▶ _Action item_
Lift out, unaltered, the lines of the material below between the line holding "Problem. Fit the" and the line holding "Solution. Least squares", counting both.

▶ _Available data_
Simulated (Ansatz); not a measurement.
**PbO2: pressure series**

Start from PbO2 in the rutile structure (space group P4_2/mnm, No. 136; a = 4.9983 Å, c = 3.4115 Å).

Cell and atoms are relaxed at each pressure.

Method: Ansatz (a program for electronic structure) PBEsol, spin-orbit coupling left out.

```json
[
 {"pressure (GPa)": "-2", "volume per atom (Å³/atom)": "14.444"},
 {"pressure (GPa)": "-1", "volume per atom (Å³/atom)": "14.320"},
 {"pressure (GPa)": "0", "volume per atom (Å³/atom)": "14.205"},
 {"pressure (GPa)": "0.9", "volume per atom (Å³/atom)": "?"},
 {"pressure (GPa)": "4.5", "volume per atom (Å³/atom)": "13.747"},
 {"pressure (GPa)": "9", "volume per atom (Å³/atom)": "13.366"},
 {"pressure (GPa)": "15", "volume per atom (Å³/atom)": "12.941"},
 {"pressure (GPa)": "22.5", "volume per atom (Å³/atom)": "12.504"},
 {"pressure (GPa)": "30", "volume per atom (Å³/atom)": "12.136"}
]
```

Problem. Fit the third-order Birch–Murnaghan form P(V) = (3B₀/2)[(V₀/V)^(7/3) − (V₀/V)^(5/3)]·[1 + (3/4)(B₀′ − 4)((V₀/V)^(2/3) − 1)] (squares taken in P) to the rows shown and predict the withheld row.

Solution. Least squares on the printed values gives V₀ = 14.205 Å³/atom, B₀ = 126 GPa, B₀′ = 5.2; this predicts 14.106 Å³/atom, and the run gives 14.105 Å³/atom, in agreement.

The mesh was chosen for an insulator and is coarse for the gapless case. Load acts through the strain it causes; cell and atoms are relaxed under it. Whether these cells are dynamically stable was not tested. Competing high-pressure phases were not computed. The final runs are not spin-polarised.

▶ _Task response_
Problem. Fit the third-order Birch–Murnaghan form P(V) = (3B₀/2)[(V₀/V)^(7/3) − (V₀/V)^(5/3)]·[1 + (3/4)(B₀′ − 4)((V₀/V)^(2/3) − 1)] (squares taken in P) to the rows shown and predict the withheld row.

Solution. Least squares on the printed values gives V₀ = 14.205 Å³/atom, B₀ = 126 GPa, B₀′ = 5.2; this predicts 14.106 Å³/atom, and the run gives 14.105 Å³/atom, in agreement.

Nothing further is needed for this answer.